REQUIREMENT:
Up to and including the line containing "Identify the structure.", retype each line of the listing below exactly, beginning with the first.

GIVEN DATA:
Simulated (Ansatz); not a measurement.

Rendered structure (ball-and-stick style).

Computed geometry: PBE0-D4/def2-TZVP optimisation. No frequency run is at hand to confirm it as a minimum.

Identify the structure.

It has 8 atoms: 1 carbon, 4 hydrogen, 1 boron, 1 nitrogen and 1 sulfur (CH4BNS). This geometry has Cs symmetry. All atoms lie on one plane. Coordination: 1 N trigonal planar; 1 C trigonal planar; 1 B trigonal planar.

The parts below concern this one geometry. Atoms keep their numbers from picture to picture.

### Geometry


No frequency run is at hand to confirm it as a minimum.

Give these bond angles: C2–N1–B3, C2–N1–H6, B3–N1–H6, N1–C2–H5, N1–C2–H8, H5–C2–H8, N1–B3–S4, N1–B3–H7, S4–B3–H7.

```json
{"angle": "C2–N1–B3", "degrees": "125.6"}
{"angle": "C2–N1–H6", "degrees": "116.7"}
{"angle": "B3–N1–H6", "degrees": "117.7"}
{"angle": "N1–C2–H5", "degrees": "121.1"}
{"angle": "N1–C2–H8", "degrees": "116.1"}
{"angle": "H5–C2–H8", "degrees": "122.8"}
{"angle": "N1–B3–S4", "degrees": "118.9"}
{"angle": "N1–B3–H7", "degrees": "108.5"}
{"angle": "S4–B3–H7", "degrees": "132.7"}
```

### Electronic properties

ANSWER AREA:
Simulated (Ansatz); not a measurement.

Rendered structure (ball-and-stick style).

Computed geometry: PBE0-D4/def2-TZVP optimisation. No frequency run is at hand to confirm it as a minimum.

Identify the structure.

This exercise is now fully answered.